Data shown -
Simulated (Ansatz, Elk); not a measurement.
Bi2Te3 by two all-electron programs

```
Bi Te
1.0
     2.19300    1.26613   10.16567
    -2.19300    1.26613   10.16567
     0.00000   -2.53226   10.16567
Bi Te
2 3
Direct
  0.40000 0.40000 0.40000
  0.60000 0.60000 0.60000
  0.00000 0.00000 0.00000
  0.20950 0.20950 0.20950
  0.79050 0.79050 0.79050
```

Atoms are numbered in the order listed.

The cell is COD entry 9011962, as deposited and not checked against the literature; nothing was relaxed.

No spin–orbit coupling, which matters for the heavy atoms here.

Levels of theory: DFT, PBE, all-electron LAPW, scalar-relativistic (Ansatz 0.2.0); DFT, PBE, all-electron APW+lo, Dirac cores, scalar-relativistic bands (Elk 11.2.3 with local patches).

Brief - An exact copy of every record is needed.

Answer section -
Simulated (Ansatz, Elk); not a measurement.
Bi2Te3 by two all-electron programs

```
Bi Te
1.0
     2.19300    1.26613   10.16567
    -2.19300    1.26613   10.16567
     0.00000   -2.53226   10.16567
Bi Te
2 3
Direct
  0.40000 0.40000 0.40000
  0.60000 0.60000 0.60000
  0.00000 0.00000 0.00000
  0.20950 0.20950 0.20950
  0.79050 0.79050 0.79050
```

Atoms are numbered in the order listed.

The cell is COD entry 9011962, as deposited and not checked against the literature; nothing was relaxed.

No spin–orbit coupling, which matters for the heavy atoms here.

Levels of theory: DFT, PBE, all-electron LAPW, scalar-relativistic (Ansatz 0.2.0); DFT, PBE, all-electron APW+lo, Dirac cores, scalar-relativistic bands (Elk 11.2.3 with local patches).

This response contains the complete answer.